### Dataset extract
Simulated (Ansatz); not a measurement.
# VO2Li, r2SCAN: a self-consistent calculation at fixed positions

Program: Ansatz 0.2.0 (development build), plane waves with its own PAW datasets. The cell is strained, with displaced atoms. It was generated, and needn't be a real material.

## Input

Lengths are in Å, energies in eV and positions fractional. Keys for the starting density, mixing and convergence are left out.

### Task item
Could you please copy the lines of the listing above exactly, from its first line through the line bearing "# VO2Li, r2SCAN: a", and nothing more?

### Exercise output
Simulated (Ansatz); not a measurement.
# VO2Li, r2SCAN: a self-consistent calculation at fixed positions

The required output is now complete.